* _Activity_
Return only the lines from the top of the material through the line marked by "Functional | PBE |", unaltered.

Start of Extracted data

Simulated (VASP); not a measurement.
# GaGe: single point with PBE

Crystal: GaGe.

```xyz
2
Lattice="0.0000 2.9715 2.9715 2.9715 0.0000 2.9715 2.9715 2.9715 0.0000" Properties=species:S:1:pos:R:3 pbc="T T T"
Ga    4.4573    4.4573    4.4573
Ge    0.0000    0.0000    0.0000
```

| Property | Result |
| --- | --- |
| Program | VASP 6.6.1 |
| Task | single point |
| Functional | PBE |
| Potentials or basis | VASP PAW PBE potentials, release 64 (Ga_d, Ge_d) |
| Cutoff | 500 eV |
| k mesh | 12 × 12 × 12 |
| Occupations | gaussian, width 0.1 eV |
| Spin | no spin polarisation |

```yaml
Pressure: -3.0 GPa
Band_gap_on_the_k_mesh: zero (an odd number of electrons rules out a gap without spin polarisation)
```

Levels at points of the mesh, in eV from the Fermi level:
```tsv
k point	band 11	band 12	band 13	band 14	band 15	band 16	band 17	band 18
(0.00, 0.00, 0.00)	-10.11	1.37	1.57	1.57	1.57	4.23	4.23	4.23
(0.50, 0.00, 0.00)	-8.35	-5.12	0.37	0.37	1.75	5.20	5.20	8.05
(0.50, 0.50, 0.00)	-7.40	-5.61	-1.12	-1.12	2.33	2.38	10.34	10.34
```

End of Extracted data

* _Written response_
Simulated (VASP); not a measurement.
# GaGe: single point with PBE

Crystal: GaGe.

```xyz
2
Lattice="0.0000 2.9715 2.9715 2.9715 0.0000 2.9715 2.9715 2.9715 0.0000" Properties=species:S:1:pos:R:3 pbc="T T T"
Ga    4.4573    4.4573    4.4573
Ge    0.0000    0.0000    0.0000
```

| Property | Result |
| --- | --- |
| Program | VASP 6.6.1 |
| Task | single point |
| Functional | PBE |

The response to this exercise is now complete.